SUPPLIED RECORDS Start Marker
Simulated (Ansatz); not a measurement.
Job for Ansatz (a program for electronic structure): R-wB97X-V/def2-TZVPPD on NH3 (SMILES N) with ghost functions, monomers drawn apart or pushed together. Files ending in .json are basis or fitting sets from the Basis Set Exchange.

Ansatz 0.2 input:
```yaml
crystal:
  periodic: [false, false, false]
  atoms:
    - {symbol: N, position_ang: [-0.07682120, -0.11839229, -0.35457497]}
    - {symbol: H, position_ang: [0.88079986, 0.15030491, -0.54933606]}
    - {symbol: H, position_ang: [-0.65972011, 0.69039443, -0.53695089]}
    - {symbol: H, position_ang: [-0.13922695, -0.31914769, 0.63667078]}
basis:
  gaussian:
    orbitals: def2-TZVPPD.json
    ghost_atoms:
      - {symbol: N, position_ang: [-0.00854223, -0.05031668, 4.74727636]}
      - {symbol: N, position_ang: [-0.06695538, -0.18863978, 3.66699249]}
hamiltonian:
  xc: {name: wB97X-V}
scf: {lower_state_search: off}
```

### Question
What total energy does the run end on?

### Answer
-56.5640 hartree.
SUPPLIED RECORDS End Marker

ACTIVITY: The full set of records, transcribed exactly, is the answer.

EXERCISE RESULT:
Simulated (Ansatz); not a measurement.
Job for Ansatz (a program for electronic structure): R-wB97X-V/def2-TZVPPD on NH3 (SMILES N) with ghost functions, monomers drawn apart or pushed together. Files ending in .json are basis or fitting sets from the Basis Set Exchange.

Ansatz 0.2 input:
```yaml
crystal:
  periodic: [false, false, false]
  atoms:
    - {symbol: N, position_ang: [-0.07682120, -0.11839229, -0.35457497]}
    - {symbol: H, position_ang: [0.88079986, 0.15030491, -0.54933606]}
    - {symbol: H, position_ang: [-0.65972011, 0.69039443, -0.53695089]}
    - {symbol: H, position_ang: [-0.13922695, -0.31914769, 0.63667078]}
basis:
  gaussian:
    orbitals: def2-TZVPPD.json
    ghost_atoms:
      - {symbol: N, position_ang: [-0.00854223, -0.05031668, 4.74727636]}
      - {symbol: N, position_ang: [-0.06695538, -0.18863978, 3.66699249]}
hamiltonian:
  xc: {name: wB97X-V}
scf: {lower_state_search: off}
```

### Question
What total energy does the run end on?

### Answer
-56.5640 hartree.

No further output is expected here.